REQUIRED ACTION: Keeping every word the same, return the listing from its first line until the line holding "Aim: the energy" has been returned as well.

┌────────

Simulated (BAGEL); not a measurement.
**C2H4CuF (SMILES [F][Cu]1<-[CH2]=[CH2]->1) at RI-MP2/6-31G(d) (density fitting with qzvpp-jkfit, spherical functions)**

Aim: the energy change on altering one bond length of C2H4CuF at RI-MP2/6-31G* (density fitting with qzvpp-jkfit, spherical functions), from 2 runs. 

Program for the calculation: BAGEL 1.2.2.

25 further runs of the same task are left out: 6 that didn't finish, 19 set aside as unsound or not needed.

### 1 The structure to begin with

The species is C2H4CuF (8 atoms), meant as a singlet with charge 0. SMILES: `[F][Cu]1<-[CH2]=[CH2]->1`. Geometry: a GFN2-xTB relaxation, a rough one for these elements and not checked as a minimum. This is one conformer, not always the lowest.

└────────

EXPECTED ANSWER:
Simulated (BAGEL); not a measurement.
**C2H4CuF (SMILES [F][Cu]1<-[CH2]=[CH2]->1) at RI-MP2/6-31G(d) (density fitting with qzvpp-jkfit, spherical functions)**

Aim: the energy change on altering one bond length of C2H4CuF at RI-MP2/6-31G* (density fitting with qzvpp-jkfit, spherical functions), from 2 runs. 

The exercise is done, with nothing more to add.